# PROVIDED MATERIAL
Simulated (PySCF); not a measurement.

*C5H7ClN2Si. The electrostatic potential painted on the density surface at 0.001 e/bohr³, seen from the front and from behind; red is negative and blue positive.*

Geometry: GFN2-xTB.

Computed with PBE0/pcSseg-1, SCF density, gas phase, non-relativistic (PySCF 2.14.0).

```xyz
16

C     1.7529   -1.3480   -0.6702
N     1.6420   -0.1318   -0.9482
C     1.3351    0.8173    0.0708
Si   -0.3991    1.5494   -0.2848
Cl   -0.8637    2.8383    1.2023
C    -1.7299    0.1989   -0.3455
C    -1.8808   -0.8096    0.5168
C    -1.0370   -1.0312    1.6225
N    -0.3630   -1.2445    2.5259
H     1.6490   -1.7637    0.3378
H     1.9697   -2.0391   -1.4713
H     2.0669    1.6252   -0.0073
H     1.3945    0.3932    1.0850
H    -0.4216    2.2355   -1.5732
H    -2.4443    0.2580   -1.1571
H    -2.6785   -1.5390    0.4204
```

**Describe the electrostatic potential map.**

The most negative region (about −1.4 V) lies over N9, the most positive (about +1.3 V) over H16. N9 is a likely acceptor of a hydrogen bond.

# ASSIGNED TASK
Only the lines above from the one with "Computed with PBE0/pcSseg-1, SCF" up to and including the one with "electrostatic potential map.**" should be repeated, exactly as written.

# EXERCISE ANSWER
Computed with PBE0/pcSseg-1, SCF density, gas phase, non-relativistic (PySCF 2.14.0).

```xyz
16

C     1.7529   -1.3480   -0.6702
N     1.6420   -0.1318   -0.9482
C     1.3351    0.8173    0.0708
Si   -0.3991    1.5494   -0.2848
Cl   -0.8637    2.8383    1.2023
C    -1.7299    0.1989   -0.3455
C    -1.8808   -0.8096    0.5168
C    -1.0370   -1.0312    1.6225
N    -0.3630   -1.2445    2.5259
H     1.6490   -1.7637    0.3378
H     1.9697   -2.0391   -1.4713
H     2.0669    1.6252   -0.0073
H     1.3945    0.3932    1.0850
H    -0.4216    2.2355   -1.5732
H    -2.4443    0.2580   -1.1571
H    -2.6785   -1.5390    0.4204
```

**Describe the electrostatic potential map.**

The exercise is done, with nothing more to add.